An exact copy of all the data is required.

*** Opening INFORMATION GIVEN ***
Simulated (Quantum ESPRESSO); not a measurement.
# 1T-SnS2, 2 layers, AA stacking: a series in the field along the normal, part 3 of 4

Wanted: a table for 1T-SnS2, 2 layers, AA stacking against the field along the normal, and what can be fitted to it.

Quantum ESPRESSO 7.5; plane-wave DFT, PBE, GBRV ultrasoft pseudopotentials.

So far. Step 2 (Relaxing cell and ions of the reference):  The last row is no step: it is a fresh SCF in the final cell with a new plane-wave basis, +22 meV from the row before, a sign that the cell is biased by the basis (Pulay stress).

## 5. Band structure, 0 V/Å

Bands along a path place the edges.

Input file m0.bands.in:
*** Closing INFORMATION GIVEN ***

WRITTEN RESPONSE
Simulated (Quantum ESPRESSO); not a measurement.
# 1T-SnS2, 2 layers, AA stacking: a series in the field along the normal, part 3 of 4

Wanted: a table for 1T-SnS2, 2 layers, AA stacking against the field along the normal, and what can be fitted to it.

Quantum ESPRESSO 7.5; plane-wave DFT, PBE, GBRV ultrasoft pseudopotentials.

So far. Step 2 (Relaxing cell and ions of the reference):  The last row is no step: it is a fresh SCF in the final cell with a new plane-wave basis, +22 meV from the row before, a sign that the cell is biased by the basis (Pulay stress).

## 5. Band structure, 0 V/Å

Bands along a path place the edges.

Input file m0.bands.in:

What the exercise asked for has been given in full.